##############################
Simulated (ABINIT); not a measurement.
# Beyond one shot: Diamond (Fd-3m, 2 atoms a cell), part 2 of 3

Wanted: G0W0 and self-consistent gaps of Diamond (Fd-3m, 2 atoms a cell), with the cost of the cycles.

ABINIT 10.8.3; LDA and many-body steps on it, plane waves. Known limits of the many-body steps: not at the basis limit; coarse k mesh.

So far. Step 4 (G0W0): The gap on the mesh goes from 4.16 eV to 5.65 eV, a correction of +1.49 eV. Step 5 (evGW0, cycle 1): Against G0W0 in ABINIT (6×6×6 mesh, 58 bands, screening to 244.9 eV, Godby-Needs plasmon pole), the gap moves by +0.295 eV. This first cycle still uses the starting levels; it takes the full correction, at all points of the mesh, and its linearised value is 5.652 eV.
##############################

◆ WORK INSTRUCTION
Set down the whole of the data, exactly as it stands.

◆ EXERCISE SOLUTION
Simulated (ABINIT); not a measurement.
# Beyond one shot: Diamond (Fd-3m, 2 atoms a cell), part 2 of 3

Wanted: G0W0 and self-consistent gaps of Diamond (Fd-3m, 2 atoms a cell), with the cost of the cycles.

ABINIT 10.8.3; LDA and many-body steps on it, plane waves. Known limits of the many-body steps: not at the basis limit; coarse k mesh.

So far. Step 4 (G0W0): The gap on the mesh goes from 4.16 eV to 5.65 eV, a correction of +1.49 eV. Step 5 (evGW0, cycle 1): Against G0W0 in ABINIT (6×6×6 mesh, 58 bands, screening to 244.9 eV, Godby-Needs plasmon pole), the gap moves by +0.295 eV. This first cycle still uses the starting levels; it takes the full correction, at all points of the mesh, and its linearised value is 5.652 eV.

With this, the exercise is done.